■ EXERCISE ■
Repeat the entries below exactly. Begin with the first line and end with the line that contains "- Spin: not polarised".

■ DATA SHOWN ■
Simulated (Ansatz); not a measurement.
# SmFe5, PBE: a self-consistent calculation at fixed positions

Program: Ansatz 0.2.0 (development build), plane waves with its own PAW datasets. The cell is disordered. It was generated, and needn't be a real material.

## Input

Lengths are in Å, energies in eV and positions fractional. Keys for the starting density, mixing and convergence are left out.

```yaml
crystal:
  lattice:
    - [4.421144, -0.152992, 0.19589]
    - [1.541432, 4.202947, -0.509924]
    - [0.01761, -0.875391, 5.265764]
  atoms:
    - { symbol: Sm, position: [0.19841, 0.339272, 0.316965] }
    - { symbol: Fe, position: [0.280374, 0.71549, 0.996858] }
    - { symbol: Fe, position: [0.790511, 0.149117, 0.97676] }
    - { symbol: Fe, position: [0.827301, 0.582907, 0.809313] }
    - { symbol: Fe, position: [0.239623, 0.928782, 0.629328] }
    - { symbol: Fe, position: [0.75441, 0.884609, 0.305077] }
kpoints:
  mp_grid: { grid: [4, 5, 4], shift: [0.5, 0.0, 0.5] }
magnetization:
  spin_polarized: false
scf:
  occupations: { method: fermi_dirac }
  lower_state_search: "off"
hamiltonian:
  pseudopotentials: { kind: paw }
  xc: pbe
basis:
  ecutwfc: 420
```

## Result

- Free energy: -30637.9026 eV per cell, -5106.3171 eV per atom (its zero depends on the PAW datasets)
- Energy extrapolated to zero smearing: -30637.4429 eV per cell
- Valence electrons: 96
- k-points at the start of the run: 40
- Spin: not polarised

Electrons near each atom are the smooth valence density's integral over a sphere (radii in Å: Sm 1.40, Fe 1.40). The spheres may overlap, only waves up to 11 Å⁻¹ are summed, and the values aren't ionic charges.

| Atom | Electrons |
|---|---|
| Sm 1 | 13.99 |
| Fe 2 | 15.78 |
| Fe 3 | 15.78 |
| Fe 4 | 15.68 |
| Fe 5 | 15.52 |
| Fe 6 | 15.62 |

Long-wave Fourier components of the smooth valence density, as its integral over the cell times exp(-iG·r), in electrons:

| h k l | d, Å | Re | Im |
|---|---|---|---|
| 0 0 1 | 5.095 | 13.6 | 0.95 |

■ WRITTEN SOLUTION ■
Simulated (Ansatz); not a measurement.
# SmFe5, PBE: a self-consistent calculation at fixed positions

Program: Ansatz 0.2.0 (development build), plane waves with its own PAW datasets. The cell is disordered. It was generated, and needn't be a real material.

## Input

Lengths are in Å, energies in eV and positions fractional. Keys for the starting density, mixing and convergence are left out.

```yaml
crystal:
  lattice:
    - [4.421144, -0.152992, 0.19589]
    - [1.541432, 4.202947, -0.509924]
    - [0.01761, -0.875391, 5.265764]
  atoms:
    - { symbol: Sm, position: [0.19841, 0.339272, 0.316965] }
    - { symbol: Fe, position: [0.280374, 0.71549, 0.996858] }
    - { symbol: Fe, position: [0.790511, 0.149117, 0.97676] }
    - { symbol: Fe, position: [0.827301, 0.582907, 0.809313] }
    - { symbol: Fe, position: [0.239623, 0.928782, 0.629328] }
    - { symbol: Fe, position: [0.75441, 0.884609, 0.305077] }
kpoints:
  mp_grid: { grid: [4, 5, 4], shift: [0.5, 0.0, 0.5] }
magnetization:
  spin_polarized: false
scf:
  occupations: { method: fermi_dirac }
  lower_state_search: "off"
hamiltonian:
  pseudopotentials: { kind: paw }
  xc: pbe
basis:
  ecutwfc: 420
```

## Result

- Free energy: -30637.9026 eV per cell, -5106.3171 eV per atom (its zero depends on the PAW datasets)
- Energy extrapolated to zero smearing: -30637.4429 eV per cell
- Valence electrons: 96
- k-points at the start of the run: 40
- Spin: not polarised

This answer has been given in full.